+===+

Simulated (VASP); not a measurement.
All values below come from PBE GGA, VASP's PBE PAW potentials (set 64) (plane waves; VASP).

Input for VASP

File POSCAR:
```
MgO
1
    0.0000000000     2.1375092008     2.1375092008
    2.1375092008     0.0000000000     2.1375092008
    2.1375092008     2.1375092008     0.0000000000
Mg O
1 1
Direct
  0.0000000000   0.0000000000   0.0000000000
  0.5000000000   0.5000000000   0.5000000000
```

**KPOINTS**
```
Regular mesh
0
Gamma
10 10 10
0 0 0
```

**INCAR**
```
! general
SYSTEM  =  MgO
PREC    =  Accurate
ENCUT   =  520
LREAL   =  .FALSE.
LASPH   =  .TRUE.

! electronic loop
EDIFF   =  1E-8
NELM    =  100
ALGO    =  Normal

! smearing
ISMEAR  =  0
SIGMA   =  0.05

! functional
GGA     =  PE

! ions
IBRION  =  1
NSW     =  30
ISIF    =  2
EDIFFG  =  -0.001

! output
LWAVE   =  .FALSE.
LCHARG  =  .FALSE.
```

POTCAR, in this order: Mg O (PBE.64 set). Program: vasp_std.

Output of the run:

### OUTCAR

+===+

=== WORK REQUEST ===
All of the data above should be reproduced verbatim.

=== RESPONSE AREA ===
Simulated (VASP); not a measurement.
All values below come from PBE GGA, VASP's PBE PAW potentials (set 64) (plane waves; VASP).

Input for VASP

File POSCAR:
```
MgO
1
    0.0000000000     2.1375092008     2.1375092008
    2.1375092008     0.0000000000     2.1375092008
    2.1375092008     2.1375092008     0.0000000000
Mg O
1 1
Direct
  0.0000000000   0.0000000000   0.0000000000
  0.5000000000   0.5000000000   0.5000000000
```

**KPOINTS**
```
Regular mesh
0
Gamma
10 10 10
0 0 0
```

**INCAR**
```
! general
SYSTEM  =  MgO
PREC    =  Accurate
ENCUT   =  520
LREAL   =  .FALSE.
LASPH   =  .TRUE.

! electronic loop
EDIFF   =  1E-8
NELM    =  100
ALGO    =  Normal

! smearing
ISMEAR  =  0
SIGMA   =  0.05

! functional
GGA     =  PE

! ions
IBRION  =  1
NSW     =  30
ISIF    =  2
EDIFFG  =  -0.001

! output
LWAVE   =  .FALSE.
LCHARG  =  .FALSE.
```

POTCAR, in this order: Mg O (PBE.64 set). Program: vasp_std.

Output of the run:

### OUTCAR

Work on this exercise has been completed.